**LISTED ENTRIES**
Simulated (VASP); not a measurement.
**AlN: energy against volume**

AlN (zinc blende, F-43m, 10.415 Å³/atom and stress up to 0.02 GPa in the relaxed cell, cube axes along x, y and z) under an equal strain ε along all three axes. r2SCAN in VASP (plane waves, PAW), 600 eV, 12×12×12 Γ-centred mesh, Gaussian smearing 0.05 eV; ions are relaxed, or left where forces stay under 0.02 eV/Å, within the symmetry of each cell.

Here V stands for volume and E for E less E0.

**BRIEF**
Every entry above must appear again in the reply, exactly as it stands.

**RESPONSE AREA**
Simulated (VASP); not a measurement.
**AlN: energy against volume**

AlN (zinc blende, F-43m, 10.415 Å³/atom and stress up to 0.02 GPa in the relaxed cell, cube axes along x, y and z) under an equal strain ε along all three axes. r2SCAN in VASP (plane waves, PAW), 600 eV, 12×12×12 Γ-centred mesh, Gaussian smearing 0.05 eV; ions are relaxed, or left where forces stay under 0.02 eV/Å, within the symmetry of each cell.

Here V stands for volume and E for E less E0.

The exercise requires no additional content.